*ACTIVITY*: After finding the line with "Atom | Electrons |" in the entries below, retype exactly each line from there through the line with "11.1 | 0.00 |", including that final line.

+++ INFORMATION SUPPLIED

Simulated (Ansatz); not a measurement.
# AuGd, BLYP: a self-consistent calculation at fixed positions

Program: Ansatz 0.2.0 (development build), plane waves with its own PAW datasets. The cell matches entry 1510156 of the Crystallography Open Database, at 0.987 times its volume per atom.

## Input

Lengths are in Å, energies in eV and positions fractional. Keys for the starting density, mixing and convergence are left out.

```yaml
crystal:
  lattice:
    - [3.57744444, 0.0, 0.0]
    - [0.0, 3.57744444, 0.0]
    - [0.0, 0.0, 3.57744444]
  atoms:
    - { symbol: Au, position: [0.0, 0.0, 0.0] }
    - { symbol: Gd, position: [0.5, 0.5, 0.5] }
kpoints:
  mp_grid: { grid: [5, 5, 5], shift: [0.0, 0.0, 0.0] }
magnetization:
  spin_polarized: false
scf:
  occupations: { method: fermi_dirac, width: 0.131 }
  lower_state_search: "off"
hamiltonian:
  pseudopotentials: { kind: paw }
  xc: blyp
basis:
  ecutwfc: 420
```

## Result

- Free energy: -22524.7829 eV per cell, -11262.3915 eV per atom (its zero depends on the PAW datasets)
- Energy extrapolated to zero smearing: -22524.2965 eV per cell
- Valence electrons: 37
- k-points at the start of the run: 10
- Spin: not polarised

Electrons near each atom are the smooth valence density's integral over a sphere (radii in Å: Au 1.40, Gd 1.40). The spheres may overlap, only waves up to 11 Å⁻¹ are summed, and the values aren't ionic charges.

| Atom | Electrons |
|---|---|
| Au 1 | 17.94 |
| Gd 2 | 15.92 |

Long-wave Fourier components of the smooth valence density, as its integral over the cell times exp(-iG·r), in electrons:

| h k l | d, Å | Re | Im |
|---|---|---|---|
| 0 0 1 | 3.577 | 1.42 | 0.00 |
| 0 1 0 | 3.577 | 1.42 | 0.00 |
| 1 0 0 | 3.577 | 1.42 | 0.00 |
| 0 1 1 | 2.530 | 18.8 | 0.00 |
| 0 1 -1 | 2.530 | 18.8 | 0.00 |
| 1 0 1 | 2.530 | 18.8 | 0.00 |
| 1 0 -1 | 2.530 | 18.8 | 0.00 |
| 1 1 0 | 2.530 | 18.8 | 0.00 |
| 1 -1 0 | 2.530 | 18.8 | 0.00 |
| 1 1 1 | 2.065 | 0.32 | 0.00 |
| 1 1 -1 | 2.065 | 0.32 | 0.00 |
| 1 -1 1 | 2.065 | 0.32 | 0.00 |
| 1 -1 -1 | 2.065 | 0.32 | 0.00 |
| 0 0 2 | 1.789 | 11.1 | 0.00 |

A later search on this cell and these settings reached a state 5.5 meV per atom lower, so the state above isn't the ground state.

++++++

*TASK SOLUTION*:
| Atom | Electrons |
|---|---|
| Au 1 | 17.94 |
| Gd 2 | 15.92 |

Long-wave Fourier components of the smooth valence density, as its integral over the cell times exp(-iG·r), in electrons:

| h k l | d, Å | Re | Im |
|---|---|---|---|
| 0 0 1 | 3.577 | 1.42 | 0.00 |
| 0 1 0 | 3.577 | 1.42 | 0.00 |
| 1 0 0 | 3.577 | 1.42 | 0.00 |
| 0 1 1 | 2.530 | 18.8 | 0.00 |
| 0 1 -1 | 2.530 | 18.8 | 0.00 |
| 1 0 1 | 2.530 | 18.8 | 0.00 |
| 1 0 -1 | 2.530 | 18.8 | 0.00 |
| 1 1 0 | 2.530 | 18.8 | 0.00 |
| 1 -1 0 | 2.530 | 18.8 | 0.00 |
| 1 1 1 | 2.065 | 0.32 | 0.00 |
| 1 1 -1 | 2.065 | 0.32 | 0.00 |
| 1 -1 1 | 2.065 | 0.32 | 0.00 |
| 1 -1 -1 | 2.065 | 0.32 | 0.00 |
| 0 0 2 | 1.789 | 11.1 | 0.00 |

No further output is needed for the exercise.